Required action: Reproduce precisely the lines of the listing below, starting with the line that contains "Q: Fill in the missing entries." and stopping after the line that contains "- 0.17, κ (1/Å): 0.108"; include nothing else.

Data under study:
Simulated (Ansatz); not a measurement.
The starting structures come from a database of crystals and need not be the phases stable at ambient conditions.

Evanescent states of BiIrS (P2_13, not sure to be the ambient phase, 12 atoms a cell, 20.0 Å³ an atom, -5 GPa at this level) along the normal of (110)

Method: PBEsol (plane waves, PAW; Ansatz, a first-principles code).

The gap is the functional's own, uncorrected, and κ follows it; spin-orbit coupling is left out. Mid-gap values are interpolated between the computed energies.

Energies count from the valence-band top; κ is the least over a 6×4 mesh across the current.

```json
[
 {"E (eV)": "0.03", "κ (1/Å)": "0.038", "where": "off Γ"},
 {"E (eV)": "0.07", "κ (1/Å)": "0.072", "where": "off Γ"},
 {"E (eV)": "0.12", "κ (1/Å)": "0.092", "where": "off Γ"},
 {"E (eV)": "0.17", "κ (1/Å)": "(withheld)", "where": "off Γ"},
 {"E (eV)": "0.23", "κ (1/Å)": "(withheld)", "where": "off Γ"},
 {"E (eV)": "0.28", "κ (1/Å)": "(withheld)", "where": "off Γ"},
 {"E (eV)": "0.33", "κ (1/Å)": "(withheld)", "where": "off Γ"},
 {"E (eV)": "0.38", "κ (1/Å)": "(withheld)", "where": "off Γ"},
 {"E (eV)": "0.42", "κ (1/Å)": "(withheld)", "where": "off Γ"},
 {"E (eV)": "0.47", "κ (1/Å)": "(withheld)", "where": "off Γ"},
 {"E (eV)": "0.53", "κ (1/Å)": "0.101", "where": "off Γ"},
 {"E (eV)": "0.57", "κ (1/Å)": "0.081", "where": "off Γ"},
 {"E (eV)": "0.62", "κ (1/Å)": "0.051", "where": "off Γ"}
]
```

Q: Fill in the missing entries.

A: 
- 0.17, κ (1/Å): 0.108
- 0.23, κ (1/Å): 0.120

Exercise response:
Q: Fill in the missing entries.

A: 
- 0.17, κ (1/Å): 0.108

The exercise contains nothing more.